## ACTION ITEM
Below is a listing. Quote from it, exactly, the lines from the one containing "nm Cr on Si**" down to the one containing "Attenuation lengths: 1.03", both ends included, and nothing else.

···
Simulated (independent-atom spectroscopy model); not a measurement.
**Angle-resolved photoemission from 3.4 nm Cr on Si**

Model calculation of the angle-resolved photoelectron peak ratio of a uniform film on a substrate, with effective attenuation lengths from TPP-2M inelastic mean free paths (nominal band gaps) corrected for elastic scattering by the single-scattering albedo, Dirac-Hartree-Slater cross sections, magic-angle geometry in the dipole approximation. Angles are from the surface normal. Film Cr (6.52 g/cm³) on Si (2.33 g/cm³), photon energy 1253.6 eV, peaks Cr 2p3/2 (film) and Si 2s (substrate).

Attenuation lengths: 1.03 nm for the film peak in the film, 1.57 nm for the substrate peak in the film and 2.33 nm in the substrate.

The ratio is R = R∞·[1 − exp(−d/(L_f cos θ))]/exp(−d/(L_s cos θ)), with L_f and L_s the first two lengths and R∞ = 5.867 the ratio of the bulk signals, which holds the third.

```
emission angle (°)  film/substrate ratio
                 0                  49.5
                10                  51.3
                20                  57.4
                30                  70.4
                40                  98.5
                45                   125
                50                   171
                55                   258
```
···

## EXERCISE OUTPUT
**Angle-resolved photoemission from 3.4 nm Cr on Si**

Model calculation of the angle-resolved photoelectron peak ratio of a uniform film on a substrate, with effective attenuation lengths from TPP-2M inelastic mean free paths (nominal band gaps) corrected for elastic scattering by the single-scattering albedo, Dirac-Hartree-Slater cross sections, magic-angle geometry in the dipole approximation. Angles are from the surface normal. Film Cr (6.52 g/cm³) on Si (2.33 g/cm³), photon energy 1253.6 eV, peaks Cr 2p3/2 (film) and Si 2s (substrate).

Attenuation lengths: 1.03 nm for the film peak in the film, 1.57 nm for the substrate peak in the film and 2.33 nm in the substrate.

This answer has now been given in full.